# Information provided
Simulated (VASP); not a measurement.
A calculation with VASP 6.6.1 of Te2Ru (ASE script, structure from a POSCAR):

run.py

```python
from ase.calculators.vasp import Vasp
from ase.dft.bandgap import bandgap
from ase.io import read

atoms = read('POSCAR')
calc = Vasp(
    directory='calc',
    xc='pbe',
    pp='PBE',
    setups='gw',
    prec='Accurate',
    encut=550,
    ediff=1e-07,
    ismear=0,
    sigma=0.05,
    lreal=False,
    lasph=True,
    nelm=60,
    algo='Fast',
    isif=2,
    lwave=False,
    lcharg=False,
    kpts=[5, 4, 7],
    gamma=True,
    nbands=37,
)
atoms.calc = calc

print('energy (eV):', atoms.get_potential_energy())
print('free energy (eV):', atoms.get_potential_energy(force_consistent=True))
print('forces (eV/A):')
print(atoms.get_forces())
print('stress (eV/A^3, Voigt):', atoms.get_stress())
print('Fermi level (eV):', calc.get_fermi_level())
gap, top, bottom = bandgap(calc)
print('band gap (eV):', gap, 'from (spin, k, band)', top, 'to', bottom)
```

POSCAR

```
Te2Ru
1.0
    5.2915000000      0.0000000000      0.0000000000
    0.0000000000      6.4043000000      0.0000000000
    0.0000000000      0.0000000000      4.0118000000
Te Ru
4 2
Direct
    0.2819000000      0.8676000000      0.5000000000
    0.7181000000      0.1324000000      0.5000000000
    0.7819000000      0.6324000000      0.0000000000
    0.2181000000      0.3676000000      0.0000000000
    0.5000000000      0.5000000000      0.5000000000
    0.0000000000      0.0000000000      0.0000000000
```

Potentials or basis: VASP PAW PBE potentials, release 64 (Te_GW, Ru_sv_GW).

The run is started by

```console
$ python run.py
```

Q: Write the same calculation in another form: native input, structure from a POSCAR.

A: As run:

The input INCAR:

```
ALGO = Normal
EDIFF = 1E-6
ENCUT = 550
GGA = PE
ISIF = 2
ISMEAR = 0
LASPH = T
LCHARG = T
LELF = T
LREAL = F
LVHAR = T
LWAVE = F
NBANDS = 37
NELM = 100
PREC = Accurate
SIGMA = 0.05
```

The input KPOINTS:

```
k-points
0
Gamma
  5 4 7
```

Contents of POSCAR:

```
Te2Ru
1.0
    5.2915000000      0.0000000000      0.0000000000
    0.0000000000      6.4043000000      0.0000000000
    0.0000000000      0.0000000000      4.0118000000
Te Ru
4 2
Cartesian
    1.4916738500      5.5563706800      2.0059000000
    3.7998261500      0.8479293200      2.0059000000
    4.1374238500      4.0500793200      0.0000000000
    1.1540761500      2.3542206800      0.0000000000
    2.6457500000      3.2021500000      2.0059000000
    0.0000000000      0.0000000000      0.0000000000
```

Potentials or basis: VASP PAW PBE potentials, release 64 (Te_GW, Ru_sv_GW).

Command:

# Assigned task
Only an exact copy of the listing above, from its first line up to and including the line with "The run is started by", counts as the answer.

# Answer space
Simulated (VASP); not a measurement.
A calculation with VASP 6.6.1 of Te2Ru (ASE script, structure from a POSCAR):

run.py

```python
from ase.calculators.vasp import Vasp
from ase.dft.bandgap import bandgap
from ase.io import read

atoms = read('POSCAR')
calc = Vasp(
    directory='calc',
    xc='pbe',
    pp='PBE',
    setups='gw',
    prec='Accurate',
    encut=550,
    ediff=1e-07,
    ismear=0,
    sigma=0.05,
    lreal=False,
    lasph=True,
    nelm=60,
    algo='Fast',
    isif=2,
    lwave=False,
    lcharg=False,
    kpts=[5, 4, 7],
    gamma=True,
    nbands=37,
)
atoms.calc = calc

print('energy (eV):', atoms.get_potential_energy())
print('free energy (eV):', atoms.get_potential_energy(force_consistent=True))
print('forces (eV/A):')
print(atoms.get_forces())
print('stress (eV/A^3, Voigt):', atoms.get_stress())
print('Fermi level (eV):', calc.get_fermi_level())
gap, top, bottom = bandgap(calc)
print('band gap (eV):', gap, 'from (spin, k, band)', top, 'to', bottom)
```

POSCAR

```
Te2Ru
1.0
    5.2915000000      0.0000000000      0.0000000000
    0.0000000000      6.4043000000      0.0000000000
    0.0000000000      0.0000000000      4.0118000000
Te Ru
4 2
Direct
    0.2819000000      0.8676000000      0.5000000000
    0.7181000000      0.1324000000      0.5000000000
    0.7819000000      0.6324000000      0.0000000000
    0.2181000000      0.3676000000      0.0000000000
    0.5000000000      0.5000000000      0.5000000000
    0.0000000000      0.0000000000      0.0000000000
```

Potentials or basis: VASP PAW PBE potentials, release 64 (Te_GW, Ru_sv_GW).

The run is started by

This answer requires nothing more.